*** Opening of Data extracts ***
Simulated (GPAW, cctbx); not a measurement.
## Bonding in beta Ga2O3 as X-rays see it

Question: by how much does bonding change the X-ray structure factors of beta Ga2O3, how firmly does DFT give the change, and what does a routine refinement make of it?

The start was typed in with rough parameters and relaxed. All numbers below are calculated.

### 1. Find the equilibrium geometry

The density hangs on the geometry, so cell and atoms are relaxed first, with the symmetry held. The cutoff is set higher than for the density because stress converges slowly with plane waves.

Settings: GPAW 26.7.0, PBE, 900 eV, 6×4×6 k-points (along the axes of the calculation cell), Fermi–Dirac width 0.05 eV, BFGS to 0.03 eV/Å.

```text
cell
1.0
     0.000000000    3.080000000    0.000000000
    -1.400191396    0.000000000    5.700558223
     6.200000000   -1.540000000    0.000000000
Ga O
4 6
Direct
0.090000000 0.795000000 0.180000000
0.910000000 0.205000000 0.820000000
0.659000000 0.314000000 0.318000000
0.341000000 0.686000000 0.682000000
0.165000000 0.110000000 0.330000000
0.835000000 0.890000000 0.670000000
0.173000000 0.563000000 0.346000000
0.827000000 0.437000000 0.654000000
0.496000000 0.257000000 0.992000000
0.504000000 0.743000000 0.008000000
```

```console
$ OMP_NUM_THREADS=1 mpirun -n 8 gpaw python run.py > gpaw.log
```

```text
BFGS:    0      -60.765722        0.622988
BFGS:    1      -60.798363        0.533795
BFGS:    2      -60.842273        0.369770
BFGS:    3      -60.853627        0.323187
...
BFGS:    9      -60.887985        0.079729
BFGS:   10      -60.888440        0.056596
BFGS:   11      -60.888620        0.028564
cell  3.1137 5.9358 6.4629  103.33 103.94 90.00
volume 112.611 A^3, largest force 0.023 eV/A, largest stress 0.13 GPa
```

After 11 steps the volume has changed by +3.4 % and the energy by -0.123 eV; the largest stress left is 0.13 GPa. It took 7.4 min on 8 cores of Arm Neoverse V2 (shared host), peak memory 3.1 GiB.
*** Close of Data extracts ***

> Required action
Word for word, reproduce the listing from its first line through the line that has "Question: by how" in it, and go no further.

> Exercise output
Simulated (GPAW, cctbx); not a measurement.
## Bonding in beta Ga2O3 as X-rays see it

Question: by how much does bonding change the X-ray structure factors of beta Ga2O3, how firmly does DFT give the change, and what does a routine refinement make of it?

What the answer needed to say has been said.